An unaltered copy of the listing below is required.

(Recorded data)

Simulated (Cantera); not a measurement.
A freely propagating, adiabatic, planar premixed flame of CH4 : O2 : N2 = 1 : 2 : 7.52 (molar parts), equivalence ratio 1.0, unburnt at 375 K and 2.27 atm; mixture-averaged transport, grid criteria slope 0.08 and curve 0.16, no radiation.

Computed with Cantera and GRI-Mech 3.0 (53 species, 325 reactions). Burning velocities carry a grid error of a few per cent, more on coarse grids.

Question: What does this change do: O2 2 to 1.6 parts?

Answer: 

(End Recorded data)

Worked solution:
Simulated (Cantera); not a measurement.
A freely propagating, adiabatic, planar premixed flame of CH4 : O2 : N2 = 1 : 2 : 7.52 (molar parts), equivalence ratio 1.0, unburnt at 375 K and 2.27 atm; mixture-averaged transport, grid criteria slope 0.08 and curve 0.16, no radiation.

Computed with Cantera and GRI-Mech 3.0 (53 species, 325 reactions). Burning velocities carry a grid error of a few per cent, more on coarse grids.

Question: What does this change do: O2 2 to 1.6 parts?

Answer: 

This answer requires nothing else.